▶ **EXTRACTED MATERIAL**:
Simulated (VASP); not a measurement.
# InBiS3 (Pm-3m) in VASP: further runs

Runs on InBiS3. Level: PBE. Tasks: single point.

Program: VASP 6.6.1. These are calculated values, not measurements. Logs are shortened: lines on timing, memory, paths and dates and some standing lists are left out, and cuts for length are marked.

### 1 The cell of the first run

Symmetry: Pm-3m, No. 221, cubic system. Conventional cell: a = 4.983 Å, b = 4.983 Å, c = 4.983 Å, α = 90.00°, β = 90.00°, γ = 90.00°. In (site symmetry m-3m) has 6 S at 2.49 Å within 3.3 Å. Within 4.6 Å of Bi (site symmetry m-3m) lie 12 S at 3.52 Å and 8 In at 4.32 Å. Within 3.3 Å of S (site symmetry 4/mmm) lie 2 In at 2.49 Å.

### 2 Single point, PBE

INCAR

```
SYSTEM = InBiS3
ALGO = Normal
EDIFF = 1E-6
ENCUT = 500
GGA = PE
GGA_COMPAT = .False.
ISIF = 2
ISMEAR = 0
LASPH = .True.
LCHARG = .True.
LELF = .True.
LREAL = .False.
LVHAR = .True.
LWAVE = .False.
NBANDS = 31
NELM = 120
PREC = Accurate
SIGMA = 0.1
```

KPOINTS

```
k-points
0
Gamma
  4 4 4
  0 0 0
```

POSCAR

▶ **BRIEF**: Everything from the first line of the entries above through the line with "### 1 The cell of the first run" is to be reproduced exactly, and nothing else.

▶ **RESPONSE BOX**:
Simulated (VASP); not a measurement.
# InBiS3 (Pm-3m) in VASP: further runs

Runs on InBiS3. Level: PBE. Tasks: single point.

Program: VASP 6.6.1. These are calculated values, not measurements. Logs are shortened: lines on timing, memory, paths and dates and some standing lists are left out, and cuts for length are marked.

### 1 The cell of the first run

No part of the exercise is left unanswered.